▶ _BRIEF_
A line below contains "gap y (eV) |", and a later one contains "(Zr20O41Be, 5.24 g/cm3).". Repeat both, with every line between them, exactly.

══ ENTRIES SUPPLIED ══

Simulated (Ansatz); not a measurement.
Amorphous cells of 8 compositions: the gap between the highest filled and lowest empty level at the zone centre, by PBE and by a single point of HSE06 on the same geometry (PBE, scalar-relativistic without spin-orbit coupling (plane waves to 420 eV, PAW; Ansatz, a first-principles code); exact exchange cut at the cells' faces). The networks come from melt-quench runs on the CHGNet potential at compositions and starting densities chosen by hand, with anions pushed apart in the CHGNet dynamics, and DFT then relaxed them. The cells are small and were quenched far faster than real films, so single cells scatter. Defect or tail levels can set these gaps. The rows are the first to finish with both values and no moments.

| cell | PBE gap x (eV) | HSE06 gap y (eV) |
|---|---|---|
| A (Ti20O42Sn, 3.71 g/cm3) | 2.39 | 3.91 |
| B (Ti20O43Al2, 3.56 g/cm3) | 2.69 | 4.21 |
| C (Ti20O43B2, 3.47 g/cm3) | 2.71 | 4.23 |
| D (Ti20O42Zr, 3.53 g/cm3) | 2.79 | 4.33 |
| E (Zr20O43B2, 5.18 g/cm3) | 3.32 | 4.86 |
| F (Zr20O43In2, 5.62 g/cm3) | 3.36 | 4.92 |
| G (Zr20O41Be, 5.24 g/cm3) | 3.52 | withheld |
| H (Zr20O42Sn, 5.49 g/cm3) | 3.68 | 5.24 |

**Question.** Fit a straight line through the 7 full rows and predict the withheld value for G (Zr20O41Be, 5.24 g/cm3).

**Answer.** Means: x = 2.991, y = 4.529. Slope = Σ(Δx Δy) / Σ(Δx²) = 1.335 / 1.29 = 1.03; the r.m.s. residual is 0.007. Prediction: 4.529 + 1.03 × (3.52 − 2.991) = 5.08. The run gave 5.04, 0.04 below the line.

═══

▶ _WORKED SOLUTION_
| cell | PBE gap x (eV) | HSE06 gap y (eV) |
|---|---|---|
| A (Ti20O42Sn, 3.71 g/cm3) | 2.39 | 3.91 |
| B (Ti20O43Al2, 3.56 g/cm3) | 2.69 | 4.21 |
| C (Ti20O43B2, 3.47 g/cm3) | 2.71 | 4.23 |
| D (Ti20O42Zr, 3.53 g/cm3) | 2.79 | 4.33 |
| E (Zr20O43B2, 5.18 g/cm3) | 3.32 | 4.86 |
| F (Zr20O43In2, 5.62 g/cm3) | 3.36 | 4.92 |
| G (Zr20O41Be, 5.24 g/cm3) | 3.52 | withheld |
| H (Zr20O42Sn, 5.49 g/cm3) | 3.68 | 5.24 |

**Question.** Fit a straight line through the 7 full rows and predict the withheld value for G (Zr20O41Be, 5.24 g/cm3).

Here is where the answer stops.